(Work item) What are the lines of the listing below, word for word, from the first down to the one that contains "This step: plane-wave"?

(Extracted records)
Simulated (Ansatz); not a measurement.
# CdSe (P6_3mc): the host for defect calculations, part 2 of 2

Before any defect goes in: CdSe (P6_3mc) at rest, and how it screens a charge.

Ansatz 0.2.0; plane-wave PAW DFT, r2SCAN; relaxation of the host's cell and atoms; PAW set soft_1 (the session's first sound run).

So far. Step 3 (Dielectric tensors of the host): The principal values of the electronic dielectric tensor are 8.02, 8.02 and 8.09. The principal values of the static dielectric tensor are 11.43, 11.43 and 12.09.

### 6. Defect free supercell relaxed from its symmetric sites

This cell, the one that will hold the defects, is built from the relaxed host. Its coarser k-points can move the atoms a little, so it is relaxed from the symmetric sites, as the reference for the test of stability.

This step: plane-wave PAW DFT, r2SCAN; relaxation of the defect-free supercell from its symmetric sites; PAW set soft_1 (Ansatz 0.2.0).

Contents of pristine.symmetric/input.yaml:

(Written response)
Simulated (Ansatz); not a measurement.
# CdSe (P6_3mc): the host for defect calculations, part 2 of 2

Before any defect goes in: CdSe (P6_3mc) at rest, and how it screens a charge.

Ansatz 0.2.0; plane-wave PAW DFT, r2SCAN; relaxation of the host's cell and atoms; PAW set soft_1 (the session's first sound run).

So far. Step 3 (Dielectric tensors of the host): The principal values of the electronic dielectric tensor are 8.02, 8.02 and 8.09. The principal values of the static dielectric tensor are 11.43, 11.43 and 12.09.

### 6. Defect free supercell relaxed from its symmetric sites

This cell, the one that will hold the defects, is built from the relaxed host. Its coarser k-points can move the atoms a little, so it is relaxed from the symmetric sites, as the reference for the test of stability.

This step: plane-wave PAW DFT, r2SCAN; relaxation of the defect-free supercell from its symmetric sites; PAW set soft_1 (Ansatz 0.2.0).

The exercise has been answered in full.